▸ ACTIVITY: Reproduce the complete set of records, exactly as they appear.

====================

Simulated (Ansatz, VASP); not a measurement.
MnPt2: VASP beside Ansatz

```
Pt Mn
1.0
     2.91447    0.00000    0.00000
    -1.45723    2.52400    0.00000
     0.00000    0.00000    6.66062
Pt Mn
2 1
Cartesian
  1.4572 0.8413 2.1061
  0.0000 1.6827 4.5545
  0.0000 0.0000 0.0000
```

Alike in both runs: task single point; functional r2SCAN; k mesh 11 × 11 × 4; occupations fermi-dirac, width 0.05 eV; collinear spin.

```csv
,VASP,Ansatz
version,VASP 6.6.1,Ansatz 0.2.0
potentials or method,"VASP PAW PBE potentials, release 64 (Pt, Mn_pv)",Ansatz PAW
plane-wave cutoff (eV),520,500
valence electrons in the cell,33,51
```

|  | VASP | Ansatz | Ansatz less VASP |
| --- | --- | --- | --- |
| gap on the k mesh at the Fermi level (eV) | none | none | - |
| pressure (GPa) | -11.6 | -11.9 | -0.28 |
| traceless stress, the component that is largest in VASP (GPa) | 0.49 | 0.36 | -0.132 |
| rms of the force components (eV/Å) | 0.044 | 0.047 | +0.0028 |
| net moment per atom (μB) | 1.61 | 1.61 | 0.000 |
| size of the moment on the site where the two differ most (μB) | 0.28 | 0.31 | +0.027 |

====================

▸ WORKED SOLUTION:
Simulated (Ansatz, VASP); not a measurement.
MnPt2: VASP beside Ansatz

```
Pt Mn
1.0
     2.91447    0.00000    0.00000
    -1.45723    2.52400    0.00000
     0.00000    0.00000    6.66062
Pt Mn
2 1
Cartesian
  1.4572 0.8413 2.1061
  0.0000 1.6827 4.5545
  0.0000 0.0000 0.0000
```

Alike in both runs: task single point; functional r2SCAN; k mesh 11 × 11 × 4; occupations fermi-dirac, width 0.05 eV; collinear spin.

```csv
,VASP,Ansatz
version,VASP 6.6.1,Ansatz 0.2.0
potentials or method,"VASP PAW PBE potentials, release 64 (Pt, Mn_pv)",Ansatz PAW
plane-wave cutoff (eV),520,500
valence electrons in the cell,33,51
```

|  | VASP | Ansatz | Ansatz less VASP |
| --- | --- | --- | --- |
| gap on the k mesh at the Fermi level (eV) | none | none | - |
| pressure (GPa) | -11.6 | -11.9 | -0.28 |
| traceless stress, the component that is largest in VASP (GPa) | 0.49 | 0.36 | -0.132 |
| rms of the force components (eV/Å) | 0.044 | 0.047 | +0.0028 |
| net moment per atom (μB) | 1.61 | 1.61 | 0.000 |
| size of the moment on the site where the two differ most (μB) | 0.28 | 0.31 | +0.027 |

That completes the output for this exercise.